+++

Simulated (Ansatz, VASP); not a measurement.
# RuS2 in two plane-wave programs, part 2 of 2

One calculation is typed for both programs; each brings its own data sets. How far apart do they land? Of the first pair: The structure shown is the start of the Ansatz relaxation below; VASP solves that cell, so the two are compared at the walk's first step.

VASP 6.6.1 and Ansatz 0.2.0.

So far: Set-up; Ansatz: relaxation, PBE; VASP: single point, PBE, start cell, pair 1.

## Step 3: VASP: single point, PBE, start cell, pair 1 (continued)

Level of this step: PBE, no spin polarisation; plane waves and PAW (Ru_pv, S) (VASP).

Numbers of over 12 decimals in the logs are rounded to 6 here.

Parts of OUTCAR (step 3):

+++

**Assigned task:**
Copy out only the lines running from the beginning of the data to the line with "## Step 3: VASP: single", both ends included.

**Task solution:**
Simulated (Ansatz, VASP); not a measurement.
# RuS2 in two plane-wave programs, part 2 of 2

One calculation is typed for both programs; each brings its own data sets. How far apart do they land? Of the first pair: The structure shown is the start of the Ansatz relaxation below; VASP solves that cell, so the two are compared at the walk's first step.

VASP 6.6.1 and Ansatz 0.2.0.

So far: Set-up; Ansatz: relaxation, PBE; VASP: single point, PBE, start cell, pair 1.

## Step 3: VASP: single point, PBE, start cell, pair 1 (continued)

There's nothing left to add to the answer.